§ **Work request**: A full and exact copy of the listing that follows is needed.

------ Extracted records
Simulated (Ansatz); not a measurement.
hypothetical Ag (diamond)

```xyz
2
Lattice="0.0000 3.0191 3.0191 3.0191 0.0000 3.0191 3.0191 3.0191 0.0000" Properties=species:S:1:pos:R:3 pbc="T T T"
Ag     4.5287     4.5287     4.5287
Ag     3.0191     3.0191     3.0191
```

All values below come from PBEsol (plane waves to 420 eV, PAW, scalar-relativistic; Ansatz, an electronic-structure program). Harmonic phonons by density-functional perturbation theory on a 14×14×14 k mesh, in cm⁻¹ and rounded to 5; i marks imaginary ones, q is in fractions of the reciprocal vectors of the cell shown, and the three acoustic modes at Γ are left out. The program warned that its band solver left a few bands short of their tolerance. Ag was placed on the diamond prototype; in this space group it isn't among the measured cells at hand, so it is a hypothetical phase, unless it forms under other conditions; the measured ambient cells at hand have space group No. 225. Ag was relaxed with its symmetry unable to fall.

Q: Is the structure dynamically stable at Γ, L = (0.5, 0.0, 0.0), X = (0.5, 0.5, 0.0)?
------------

§ **Response box**:
Simulated (Ansatz); not a measurement.
hypothetical Ag (diamond)

```xyz
2
Lattice="0.0000 3.0191 3.0191 3.0191 0.0000 3.0191 3.0191 3.0191 0.0000" Properties=species:S:1:pos:R:3 pbc="T T T"
Ag     4.5287     4.5287     4.5287
Ag     3.0191     3.0191     3.0191
```

All values below come from PBEsol (plane waves to 420 eV, PAW, scalar-relativistic; Ansatz, an electronic-structure program). Harmonic phonons by density-functional perturbation theory on a 14×14×14 k mesh, in cm⁻¹ and rounded to 5; i marks imaginary ones, q is in fractions of the reciprocal vectors of the cell shown, and the three acoustic modes at Γ are left out. The program warned that its band solver left a few bands short of their tolerance. Ag was placed on the diamond prototype; in this space group it isn't among the measured cells at hand, so it is a hypothetical phase, unless it forms under other conditions; the measured ambient cells at hand have space group No. 225. Ag was relaxed with its symmetry unable to fall.

Q: Is the structure dynamically stable at Γ, L = (0.5, 0.0, 0.0), X = (0.5, 0.5, 0.0)?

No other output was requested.